**LISTED RECORDS:**
────────────────────

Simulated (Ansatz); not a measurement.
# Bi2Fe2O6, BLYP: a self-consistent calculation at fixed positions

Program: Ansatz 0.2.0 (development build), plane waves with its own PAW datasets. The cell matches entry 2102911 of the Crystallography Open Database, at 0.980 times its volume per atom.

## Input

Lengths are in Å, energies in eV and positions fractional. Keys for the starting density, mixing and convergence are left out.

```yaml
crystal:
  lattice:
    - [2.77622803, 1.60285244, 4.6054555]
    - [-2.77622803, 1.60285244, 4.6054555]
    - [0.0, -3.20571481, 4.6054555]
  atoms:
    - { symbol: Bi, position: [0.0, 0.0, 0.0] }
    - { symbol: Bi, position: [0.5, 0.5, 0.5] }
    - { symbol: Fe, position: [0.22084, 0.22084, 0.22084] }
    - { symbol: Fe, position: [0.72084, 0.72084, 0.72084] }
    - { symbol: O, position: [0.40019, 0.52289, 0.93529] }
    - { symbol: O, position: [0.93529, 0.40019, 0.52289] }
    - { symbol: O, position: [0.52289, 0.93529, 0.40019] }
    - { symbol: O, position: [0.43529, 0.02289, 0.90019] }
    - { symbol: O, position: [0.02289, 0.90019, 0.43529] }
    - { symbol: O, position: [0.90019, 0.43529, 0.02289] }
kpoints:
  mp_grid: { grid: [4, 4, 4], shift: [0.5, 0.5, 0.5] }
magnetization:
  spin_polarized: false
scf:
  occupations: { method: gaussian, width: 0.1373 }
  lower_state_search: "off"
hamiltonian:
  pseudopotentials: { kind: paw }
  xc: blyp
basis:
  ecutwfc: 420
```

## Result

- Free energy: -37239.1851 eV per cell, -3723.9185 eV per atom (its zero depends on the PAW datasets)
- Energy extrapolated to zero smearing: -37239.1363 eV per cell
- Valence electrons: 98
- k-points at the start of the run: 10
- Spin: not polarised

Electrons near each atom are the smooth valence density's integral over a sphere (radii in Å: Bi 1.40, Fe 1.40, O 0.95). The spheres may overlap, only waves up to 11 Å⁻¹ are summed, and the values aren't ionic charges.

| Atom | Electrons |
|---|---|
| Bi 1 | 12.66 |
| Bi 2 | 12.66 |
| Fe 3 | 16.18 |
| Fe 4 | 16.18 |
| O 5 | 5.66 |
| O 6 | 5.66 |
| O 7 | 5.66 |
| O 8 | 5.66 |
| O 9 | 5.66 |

────────────────────

From the records above, repeat exactly the lines from the one with "4 | 16.18 |" through the one with "O 8 | 5.66 |", both included.

**REPLY:**
| Fe 4 | 16.18 |
| O 5 | 5.66 |
| O 6 | 5.66 |
| O 7 | 5.66 |
| O 8 | 5.66 |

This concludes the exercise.